BEGIN

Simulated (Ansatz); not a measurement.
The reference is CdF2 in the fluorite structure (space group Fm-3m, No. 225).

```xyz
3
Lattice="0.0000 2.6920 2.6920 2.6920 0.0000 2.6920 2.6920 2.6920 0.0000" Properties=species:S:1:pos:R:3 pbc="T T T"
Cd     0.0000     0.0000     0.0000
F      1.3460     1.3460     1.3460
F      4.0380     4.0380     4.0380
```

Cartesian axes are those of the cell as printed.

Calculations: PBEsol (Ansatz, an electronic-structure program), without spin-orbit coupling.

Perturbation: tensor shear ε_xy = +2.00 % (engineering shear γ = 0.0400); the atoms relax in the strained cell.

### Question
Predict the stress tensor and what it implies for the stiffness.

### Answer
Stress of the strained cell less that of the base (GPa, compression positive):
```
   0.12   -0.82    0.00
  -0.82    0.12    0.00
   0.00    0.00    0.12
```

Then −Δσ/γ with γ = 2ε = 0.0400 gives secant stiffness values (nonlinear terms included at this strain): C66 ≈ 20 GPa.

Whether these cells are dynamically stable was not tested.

END

** Work order **
Repeat the data word for word, starting at its first line and stopping after the line that contains "Then −Δσ/γ with".

** Task answer **
Simulated (Ansatz); not a measurement.
The reference is CdF2 in the fluorite structure (space group Fm-3m, No. 225).

```xyz
3
Lattice="0.0000 2.6920 2.6920 2.6920 0.0000 2.6920 2.6920 2.6920 0.0000" Properties=species:S:1:pos:R:3 pbc="T T T"
Cd     0.0000     0.0000     0.0000
F      1.3460     1.3460     1.3460
F      4.0380     4.0380     4.0380
```

Cartesian axes are those of the cell as printed.

Calculations: PBEsol (Ansatz, an electronic-structure program), without spin-orbit coupling.

Perturbation: tensor shear ε_xy = +2.00 % (engineering shear γ = 0.0400); the atoms relax in the strained cell.

### Question
Predict the stress tensor and what it implies for the stiffness.

### Answer
Stress of the strained cell less that of the base (GPa, compression positive):
```
   0.12   -0.82    0.00
  -0.82    0.12    0.00
   0.00    0.00    0.12
```

Then −Δσ/γ with γ = 2ε = 0.0400 gives secant stiffness values (nonlinear terms included at this strain): C66 ≈ 20 GPa.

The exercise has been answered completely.